:: Data records

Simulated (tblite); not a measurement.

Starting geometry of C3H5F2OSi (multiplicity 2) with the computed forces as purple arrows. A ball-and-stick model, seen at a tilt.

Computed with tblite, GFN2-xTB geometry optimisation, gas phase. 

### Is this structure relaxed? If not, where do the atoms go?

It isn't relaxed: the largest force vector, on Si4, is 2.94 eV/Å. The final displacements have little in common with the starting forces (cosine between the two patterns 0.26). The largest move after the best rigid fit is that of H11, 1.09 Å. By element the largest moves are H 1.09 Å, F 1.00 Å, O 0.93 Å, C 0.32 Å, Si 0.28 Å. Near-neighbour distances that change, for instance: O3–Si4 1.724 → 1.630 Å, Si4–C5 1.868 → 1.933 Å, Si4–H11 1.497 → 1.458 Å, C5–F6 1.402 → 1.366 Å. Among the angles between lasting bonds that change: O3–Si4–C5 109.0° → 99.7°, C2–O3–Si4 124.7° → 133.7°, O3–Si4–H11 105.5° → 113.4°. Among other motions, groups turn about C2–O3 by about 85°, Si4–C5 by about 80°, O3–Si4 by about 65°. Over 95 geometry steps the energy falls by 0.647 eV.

::::

> **Required action**:
Recreate the listing exactly, so that each entry reads as before.

> **Worked solution**:
Simulated (tblite); not a measurement.

Starting geometry of C3H5F2OSi (multiplicity 2) with the computed forces as purple arrows. A ball-and-stick model, seen at a tilt.

Computed with tblite, GFN2-xTB geometry optimisation, gas phase. 

### Is this structure relaxed? If not, where do the atoms go?

It isn't relaxed: the largest force vector, on Si4, is 2.94 eV/Å. The final displacements have little in common with the starting forces (cosine between the two patterns 0.26). The largest move after the best rigid fit is that of H11, 1.09 Å. By element the largest moves are H 1.09 Å, F 1.00 Å, O 0.93 Å, C 0.32 Å, Si 0.28 Å. Near-neighbour distances that change, for instance: O3–Si4 1.724 → 1.630 Å, Si4–C5 1.868 → 1.933 Å, Si4–H11 1.497 → 1.458 Å, C5–F6 1.402 → 1.366 Å. Among the angles between lasting bonds that change: O3–Si4–C5 109.0° → 99.7°, C2–O3–Si4 124.7° → 133.7°, O3–Si4–H11 105.5° → 113.4°. Among other motions, groups turn about C2–O3 by about 85°, Si4–C5 by about 80°, O3–Si4 by about 65°. Over 95 geometry steps the energy falls by 0.647 eV.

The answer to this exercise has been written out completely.